**Action item:** The data below is to be repeated in full, exactly as given.

----- Entries supplied -----

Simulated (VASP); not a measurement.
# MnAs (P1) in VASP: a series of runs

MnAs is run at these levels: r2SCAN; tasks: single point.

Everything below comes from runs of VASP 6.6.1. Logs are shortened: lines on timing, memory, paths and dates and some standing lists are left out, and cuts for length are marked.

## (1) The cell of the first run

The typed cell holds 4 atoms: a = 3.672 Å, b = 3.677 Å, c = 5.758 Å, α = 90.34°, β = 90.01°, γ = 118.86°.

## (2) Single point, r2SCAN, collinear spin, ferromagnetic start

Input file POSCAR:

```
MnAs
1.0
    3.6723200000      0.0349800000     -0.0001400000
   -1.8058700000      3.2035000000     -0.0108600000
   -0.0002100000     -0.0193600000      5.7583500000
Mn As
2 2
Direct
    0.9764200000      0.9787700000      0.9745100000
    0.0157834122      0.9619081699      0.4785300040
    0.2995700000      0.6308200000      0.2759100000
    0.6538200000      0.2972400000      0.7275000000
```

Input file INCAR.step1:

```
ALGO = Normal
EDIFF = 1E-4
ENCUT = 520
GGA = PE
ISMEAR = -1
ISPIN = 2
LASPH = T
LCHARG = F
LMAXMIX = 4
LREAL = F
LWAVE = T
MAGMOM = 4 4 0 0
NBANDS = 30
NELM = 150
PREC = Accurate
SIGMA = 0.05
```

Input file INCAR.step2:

-----

**Answer space:**
Simulated (VASP); not a measurement.
# MnAs (P1) in VASP: a series of runs

MnAs is run at these levels: r2SCAN; tasks: single point.

Everything below comes from runs of VASP 6.6.1. Logs are shortened: lines on timing, memory, paths and dates and some standing lists are left out, and cuts for length are marked.

## (1) The cell of the first run

The typed cell holds 4 atoms: a = 3.672 Å, b = 3.677 Å, c = 5.758 Å, α = 90.34°, β = 90.01°, γ = 118.86°.

## (2) Single point, r2SCAN, collinear spin, ferromagnetic start

Input file POSCAR:

```
MnAs
1.0
    3.6723200000      0.0349800000     -0.0001400000
   -1.8058700000      3.2035000000     -0.0108600000
   -0.0002100000     -0.0193600000      5.7583500000
Mn As
2 2
Direct
    0.9764200000      0.9787700000      0.9745100000
    0.0157834122      0.9619081699      0.4785300040
    0.2995700000      0.6308200000      0.2759100000
    0.6538200000      0.2972400000      0.7275000000
```

Input file INCAR.step1:

```
ALGO = Normal
EDIFF = 1E-4
ENCUT = 520
GGA = PE
ISMEAR = -1
ISPIN = 2
LASPH = T
LCHARG = F
LMAXMIX = 4
LREAL = F
LWAVE = T
MAGMOM = 4 4 0 0
NBANDS = 30
NELM = 150
PREC = Accurate
SIGMA = 0.05
```

Input file INCAR.step2:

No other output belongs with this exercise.